From the first line of the material below to the line containing "AlAu2(101) slab cut", repeat every line exactly and add nothing.

Given data below:

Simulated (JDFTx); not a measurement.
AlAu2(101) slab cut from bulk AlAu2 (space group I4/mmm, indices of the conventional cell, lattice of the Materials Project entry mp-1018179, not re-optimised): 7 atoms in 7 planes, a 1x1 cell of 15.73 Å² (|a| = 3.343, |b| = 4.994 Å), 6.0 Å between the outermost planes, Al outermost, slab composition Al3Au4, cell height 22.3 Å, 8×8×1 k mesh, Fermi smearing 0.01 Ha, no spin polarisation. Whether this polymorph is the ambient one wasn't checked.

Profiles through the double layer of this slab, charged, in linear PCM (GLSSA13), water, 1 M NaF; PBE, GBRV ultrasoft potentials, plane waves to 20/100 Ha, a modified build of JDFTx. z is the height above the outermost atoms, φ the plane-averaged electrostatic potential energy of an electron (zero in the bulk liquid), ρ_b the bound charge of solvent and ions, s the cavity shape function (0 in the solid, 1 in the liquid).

End of Given data.

◆ Answer area
Simulated (JDFTx); not a measurement.
AlAu2(101) slab cut from bulk AlAu2 (space group I4/mmm, indices of the conventional cell, lattice of the Materials Project entry mp-1018179, not re-optimised): 7 atoms in 7 planes, a 1x1 cell of 15.73 Å² (|a| = 3.343, |b| = 4.994 Å), 6.0 Å between the outermost planes, Al outermost, slab composition Al3Au4, cell height 22.3 Å, 8×8×1 k mesh, Fermi smearing 0.01 Ha, no spin polarisation. Whether this polymorph is the ambient one wasn't checked.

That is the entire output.